» RECORD EXCERPTS
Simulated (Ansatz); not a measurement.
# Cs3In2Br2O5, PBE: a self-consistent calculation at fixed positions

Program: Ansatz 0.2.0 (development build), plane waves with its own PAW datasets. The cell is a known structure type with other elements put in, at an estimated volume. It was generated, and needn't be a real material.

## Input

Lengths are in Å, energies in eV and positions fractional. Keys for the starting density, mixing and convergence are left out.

» ACTIVITY
Repeat, exactly and only, the lines from the beginning of the material through the line that contains "# Cs3In2Br2O5, PBE: a".

» WRITTEN REPLY
Simulated (Ansatz); not a measurement.
# Cs3In2Br2O5, PBE: a self-consistent calculation at fixed positions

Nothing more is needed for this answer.